> [DATA FOR REVIEW]:
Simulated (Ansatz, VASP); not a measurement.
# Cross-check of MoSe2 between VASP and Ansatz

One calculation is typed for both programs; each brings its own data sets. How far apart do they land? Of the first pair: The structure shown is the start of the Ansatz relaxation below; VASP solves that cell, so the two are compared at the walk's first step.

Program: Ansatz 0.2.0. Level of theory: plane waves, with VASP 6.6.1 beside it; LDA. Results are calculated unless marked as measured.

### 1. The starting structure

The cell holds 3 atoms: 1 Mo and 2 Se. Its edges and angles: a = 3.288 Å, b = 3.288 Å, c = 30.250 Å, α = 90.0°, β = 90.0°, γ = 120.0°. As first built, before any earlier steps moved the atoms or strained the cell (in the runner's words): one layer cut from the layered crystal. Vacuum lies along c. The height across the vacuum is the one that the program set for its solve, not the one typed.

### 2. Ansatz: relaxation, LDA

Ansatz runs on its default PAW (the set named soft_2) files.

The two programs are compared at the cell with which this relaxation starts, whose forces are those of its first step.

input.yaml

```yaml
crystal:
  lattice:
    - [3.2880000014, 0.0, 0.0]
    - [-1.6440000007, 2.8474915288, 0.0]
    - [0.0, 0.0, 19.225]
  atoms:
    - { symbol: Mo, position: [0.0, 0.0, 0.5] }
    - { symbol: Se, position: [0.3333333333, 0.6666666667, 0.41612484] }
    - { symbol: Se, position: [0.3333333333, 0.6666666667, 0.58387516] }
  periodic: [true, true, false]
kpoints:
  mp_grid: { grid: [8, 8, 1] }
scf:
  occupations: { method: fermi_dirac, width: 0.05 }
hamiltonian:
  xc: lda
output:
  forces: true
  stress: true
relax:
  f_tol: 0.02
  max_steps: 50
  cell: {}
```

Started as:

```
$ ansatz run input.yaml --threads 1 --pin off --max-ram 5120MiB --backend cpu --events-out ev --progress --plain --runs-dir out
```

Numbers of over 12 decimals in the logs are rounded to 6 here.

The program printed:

> [WORK INSTRUCTION]: For this exercise, repeat exactly the lines of the data above from the one with "### 1. The starting structure" down to the one with "Numbers of over", both end lines included.

> [YOUR SOLUTION]:
### 1. The starting structure

The cell holds 3 atoms: 1 Mo and 2 Se. Its edges and angles: a = 3.288 Å, b = 3.288 Å, c = 30.250 Å, α = 90.0°, β = 90.0°, γ = 120.0°. As first built, before any earlier steps moved the atoms or strained the cell (in the runner's words): one layer cut from the layered crystal. Vacuum lies along c. The height across the vacuum is the one that the program set for its solve, not the one typed.

### 2. Ansatz: relaxation, LDA

Ansatz runs on its default PAW (the set named soft_2) files.

The two programs are compared at the cell with which this relaxation starts, whose forces are those of its first step.

input.yaml

```yaml
crystal:
  lattice:
    - [3.2880000014, 0.0, 0.0]
    - [-1.6440000007, 2.8474915288, 0.0]
    - [0.0, 0.0, 19.225]
  atoms:
    - { symbol: Mo, position: [0.0, 0.0, 0.5] }
    - { symbol: Se, position: [0.3333333333, 0.6666666667, 0.41612484] }
    - { symbol: Se, position: [0.3333333333, 0.6666666667, 0.58387516] }
  periodic: [true, true, false]
kpoints:
  mp_grid: { grid: [8, 8, 1] }
scf:
  occupations: { method: fermi_dirac, width: 0.05 }
hamiltonian:
  xc: lda
output:
  forces: true
  stress: true
relax:
  f_tol: 0.02
  max_steps: 50
  cell: {}
```

Started as:

```
$ ansatz run input.yaml --threads 1 --pin off --max-ram 5120MiB --backend cpu --events-out ev --progress --plain --runs-dir out
```

Numbers of over 12 decimals in the logs are rounded to 6 here.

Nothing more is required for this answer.